===== STORED DATA
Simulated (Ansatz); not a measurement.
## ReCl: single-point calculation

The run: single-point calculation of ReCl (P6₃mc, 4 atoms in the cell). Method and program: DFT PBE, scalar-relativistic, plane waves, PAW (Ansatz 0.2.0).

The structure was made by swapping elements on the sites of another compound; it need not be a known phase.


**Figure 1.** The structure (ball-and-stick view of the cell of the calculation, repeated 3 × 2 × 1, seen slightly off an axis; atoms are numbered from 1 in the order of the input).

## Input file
==========

**WORK REQUEST**
Copy all the records above precisely.

**RESPONSE**
Simulated (Ansatz); not a measurement.
## ReCl: single-point calculation

The run: single-point calculation of ReCl (P6₃mc, 4 atoms in the cell). Method and program: DFT PBE, scalar-relativistic, plane waves, PAW (Ansatz 0.2.0).

The structure was made by swapping elements on the sites of another compound; it need not be a known phase.


**Figure 1.** The structure (ball-and-stick view of the cell of the calculation, repeated 3 × 2 × 1, seen slightly off an axis; atoms are numbered from 1 in the order of the input).

## Input file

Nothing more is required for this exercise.